Brief -
Reproduce exactly the lines below, from the first through the one containing "- Energy extrapolated", and nothing more.

Material provided Start Marker

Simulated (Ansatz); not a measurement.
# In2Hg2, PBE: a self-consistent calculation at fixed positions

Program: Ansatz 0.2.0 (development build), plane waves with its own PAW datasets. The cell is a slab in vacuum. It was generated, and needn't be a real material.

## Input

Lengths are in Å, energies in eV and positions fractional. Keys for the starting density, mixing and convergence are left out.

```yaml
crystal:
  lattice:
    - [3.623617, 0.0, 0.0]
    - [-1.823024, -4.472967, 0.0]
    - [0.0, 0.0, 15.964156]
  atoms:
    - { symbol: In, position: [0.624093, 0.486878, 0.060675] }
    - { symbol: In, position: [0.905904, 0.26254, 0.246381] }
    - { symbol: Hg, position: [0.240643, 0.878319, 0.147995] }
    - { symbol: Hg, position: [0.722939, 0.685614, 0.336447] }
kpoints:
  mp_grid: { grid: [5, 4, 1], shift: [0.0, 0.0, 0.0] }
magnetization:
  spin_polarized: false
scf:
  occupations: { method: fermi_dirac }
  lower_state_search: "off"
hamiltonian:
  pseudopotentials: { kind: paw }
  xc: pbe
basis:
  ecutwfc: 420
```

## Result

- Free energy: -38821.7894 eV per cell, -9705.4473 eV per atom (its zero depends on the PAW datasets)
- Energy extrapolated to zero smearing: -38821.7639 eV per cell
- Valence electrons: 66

Material provided End Marker

Exercise solution -
Simulated (Ansatz); not a measurement.
# In2Hg2, PBE: a self-consistent calculation at fixed positions

Program: Ansatz 0.2.0 (development build), plane waves with its own PAW datasets. The cell is a slab in vacuum. It was generated, and needn't be a real material.

## Input

Lengths are in Å, energies in eV and positions fractional. Keys for the starting density, mixing and convergence are left out.

```yaml
crystal:
  lattice:
    - [3.623617, 0.0, 0.0]
    - [-1.823024, -4.472967, 0.0]
    - [0.0, 0.0, 15.964156]
  atoms:
    - { symbol: In, position: [0.624093, 0.486878, 0.060675] }
    - { symbol: In, position: [0.905904, 0.26254, 0.246381] }
    - { symbol: Hg, position: [0.240643, 0.878319, 0.147995] }
    - { symbol: Hg, position: [0.722939, 0.685614, 0.336447] }
kpoints:
  mp_grid: { grid: [5, 4, 1], shift: [0.0, 0.0, 0.0] }
magnetization:
  spin_polarized: false
scf:
  occupations: { method: fermi_dirac }
  lower_state_search: "off"
hamiltonian:
  pseudopotentials: { kind: paw }
  xc: pbe
basis:
  ecutwfc: 420
```

## Result

- Free energy: -38821.7894 eV per cell, -9705.4473 eV per atom (its zero depends on the PAW datasets)
- Energy extrapolated to zero smearing: -38821.7639 eV per cell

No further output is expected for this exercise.